● **Supplied entries**
□ □ □ □ □
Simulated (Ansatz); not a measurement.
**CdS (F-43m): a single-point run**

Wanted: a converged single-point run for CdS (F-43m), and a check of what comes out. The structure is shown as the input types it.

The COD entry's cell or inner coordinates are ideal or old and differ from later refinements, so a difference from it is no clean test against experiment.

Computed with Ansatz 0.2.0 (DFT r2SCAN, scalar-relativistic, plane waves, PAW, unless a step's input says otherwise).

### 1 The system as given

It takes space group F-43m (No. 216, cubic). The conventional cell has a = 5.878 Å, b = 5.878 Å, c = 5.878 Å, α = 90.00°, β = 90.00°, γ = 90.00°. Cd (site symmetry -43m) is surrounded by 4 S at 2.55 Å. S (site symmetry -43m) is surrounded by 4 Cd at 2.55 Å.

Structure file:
□ □ □ □ □

● **Brief**
Output the lines of the records above exactly as they appear, from the line containing "The COD entry's" through the line containing "It takes space".

● **Written response**
The COD entry's cell or inner coordinates are ideal or old and differ from later refinements, so a difference from it is no clean test against experiment.

Computed with Ansatz 0.2.0 (DFT r2SCAN, scalar-relativistic, plane waves, PAW, unless a step's input says otherwise).

### 1 The system as given

It takes space group F-43m (No. 216, cubic). The conventional cell has a = 5.878 Å, b = 5.878 Å, c = 5.878 Å, α = 90.00°, β = 90.00°, γ = 90.00°. Cd (site symmetry -43m) is surrounded by 4 S at 2.55 Å. S (site symmetry -43m) is surrounded by 4 Cd at 2.55 Å.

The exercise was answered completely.